══════════
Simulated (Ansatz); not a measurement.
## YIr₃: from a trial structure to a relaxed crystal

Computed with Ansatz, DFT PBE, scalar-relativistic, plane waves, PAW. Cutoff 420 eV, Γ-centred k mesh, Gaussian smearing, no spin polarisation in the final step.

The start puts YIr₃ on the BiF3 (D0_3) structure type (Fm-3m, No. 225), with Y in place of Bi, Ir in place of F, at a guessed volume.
══════════

> **BRIEF**
Repeat, word for word, all of the data shown above.

> **TASK RESPONSE**
Simulated (Ansatz); not a measurement.
## YIr₃: from a trial structure to a relaxed crystal

Computed with Ansatz, DFT PBE, scalar-relativistic, plane waves, PAW. Cutoff 420 eV, Γ-centred k mesh, Gaussian smearing, no spin polarisation in the final step.

The start puts YIr₃ on the BiF3 (D0_3) structure type (Fm-3m, No. 225), with Y in place of Bi, Ir in place of F, at a guessed volume.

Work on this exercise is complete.